> WORK REQUEST
Each line below from the one containing "- Task: single point" through the one containing "- Dipole correction: yes" is to be given again exactly, and no line outside that span.

BEGIN LISTED ENTRIES

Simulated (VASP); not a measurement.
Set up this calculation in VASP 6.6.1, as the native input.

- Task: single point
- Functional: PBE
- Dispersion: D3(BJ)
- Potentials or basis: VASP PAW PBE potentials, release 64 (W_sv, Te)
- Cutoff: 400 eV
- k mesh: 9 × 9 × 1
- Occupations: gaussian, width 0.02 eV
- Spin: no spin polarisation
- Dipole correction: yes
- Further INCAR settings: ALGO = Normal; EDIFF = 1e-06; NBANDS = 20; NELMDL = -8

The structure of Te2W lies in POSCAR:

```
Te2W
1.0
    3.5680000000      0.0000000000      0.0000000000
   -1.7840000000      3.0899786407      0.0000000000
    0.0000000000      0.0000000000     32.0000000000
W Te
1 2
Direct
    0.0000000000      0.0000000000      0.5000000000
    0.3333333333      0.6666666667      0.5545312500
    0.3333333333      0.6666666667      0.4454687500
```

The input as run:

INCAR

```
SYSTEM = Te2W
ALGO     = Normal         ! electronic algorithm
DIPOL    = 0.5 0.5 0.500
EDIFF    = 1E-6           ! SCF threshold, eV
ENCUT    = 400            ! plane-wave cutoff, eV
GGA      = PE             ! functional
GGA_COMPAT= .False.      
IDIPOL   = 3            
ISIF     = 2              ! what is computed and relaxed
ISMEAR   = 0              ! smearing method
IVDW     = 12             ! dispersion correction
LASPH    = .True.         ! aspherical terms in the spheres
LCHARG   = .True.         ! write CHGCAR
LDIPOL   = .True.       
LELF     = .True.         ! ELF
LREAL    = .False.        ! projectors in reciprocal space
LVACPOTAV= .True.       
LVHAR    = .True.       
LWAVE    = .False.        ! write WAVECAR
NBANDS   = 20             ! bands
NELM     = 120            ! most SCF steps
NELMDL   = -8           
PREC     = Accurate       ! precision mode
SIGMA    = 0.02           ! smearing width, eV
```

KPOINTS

END LISTED ENTRIES

> RESPONSE AREA
- Task: single point
- Functional: PBE
- Dispersion: D3(BJ)
- Potentials or basis: VASP PAW PBE potentials, release 64 (W_sv, Te)
- Cutoff: 400 eV
- k mesh: 9 × 9 × 1
- Occupations: gaussian, width 0.02 eV
- Spin: no spin polarisation
- Dipole correction: yes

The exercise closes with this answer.